(Beginning of Material shown)

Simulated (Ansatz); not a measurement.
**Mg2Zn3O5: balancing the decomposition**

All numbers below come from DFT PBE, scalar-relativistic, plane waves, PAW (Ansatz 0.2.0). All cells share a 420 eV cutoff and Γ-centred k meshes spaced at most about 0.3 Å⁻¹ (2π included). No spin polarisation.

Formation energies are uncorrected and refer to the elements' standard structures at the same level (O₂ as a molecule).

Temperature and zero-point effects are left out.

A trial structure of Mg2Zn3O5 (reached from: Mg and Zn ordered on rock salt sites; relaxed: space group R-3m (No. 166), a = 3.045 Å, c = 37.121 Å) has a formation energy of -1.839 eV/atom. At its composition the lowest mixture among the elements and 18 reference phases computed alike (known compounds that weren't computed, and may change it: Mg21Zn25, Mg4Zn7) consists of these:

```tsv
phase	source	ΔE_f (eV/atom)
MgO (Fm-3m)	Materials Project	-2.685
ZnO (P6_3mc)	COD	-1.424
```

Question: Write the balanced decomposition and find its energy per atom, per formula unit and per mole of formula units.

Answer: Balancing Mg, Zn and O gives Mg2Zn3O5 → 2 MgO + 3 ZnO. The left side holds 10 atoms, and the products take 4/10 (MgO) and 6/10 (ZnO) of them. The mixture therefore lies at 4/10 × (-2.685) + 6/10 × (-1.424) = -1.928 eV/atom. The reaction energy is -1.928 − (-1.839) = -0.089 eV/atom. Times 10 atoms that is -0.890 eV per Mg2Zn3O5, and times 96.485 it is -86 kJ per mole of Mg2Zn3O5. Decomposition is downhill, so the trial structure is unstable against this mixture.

(End of Material shown)

▶ **Work instruction**
From the listing above, return the lines starting at the one with "Temperature and zero-point" and ending at the one with "Question: Write the", both kept, exactly as they appear and nothing more.

▶ **Task result**
Temperature and zero-point effects are left out.

A trial structure of Mg2Zn3O5 (reached from: Mg and Zn ordered on rock salt sites; relaxed: space group R-3m (No. 166), a = 3.045 Å, c = 37.121 Å) has a formation energy of -1.839 eV/atom. At its composition the lowest mixture among the elements and 18 reference phases computed alike (known compounds that weren't computed, and may change it: Mg21Zn25, Mg4Zn7) consists of these:

```tsv
phase	source	ΔE_f (eV/atom)
MgO (Fm-3m)	Materials Project	-2.685
ZnO (P6_3mc)	COD	-1.424
```

Question: Write the balanced decomposition and find its energy per atom, per formula unit and per mole of formula units.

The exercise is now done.